(Dataset excerpts):
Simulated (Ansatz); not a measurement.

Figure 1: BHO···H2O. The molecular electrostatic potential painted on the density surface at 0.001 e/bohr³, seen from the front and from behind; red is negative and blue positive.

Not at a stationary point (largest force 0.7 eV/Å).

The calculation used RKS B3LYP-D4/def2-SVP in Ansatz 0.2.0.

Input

(Task item): All of the data, from the first line to the last, should be written out exactly.

(Result):
Simulated (Ansatz); not a measurement.

Figure 1: BHO···H2O. The molecular electrostatic potential painted on the density surface at 0.001 e/bohr³, seen from the front and from behind; red is negative and blue positive.

Not at a stationary point (largest force 0.7 eV/Å).

The calculation used RKS B3LYP-D4/def2-SVP in Ansatz 0.2.0.

Input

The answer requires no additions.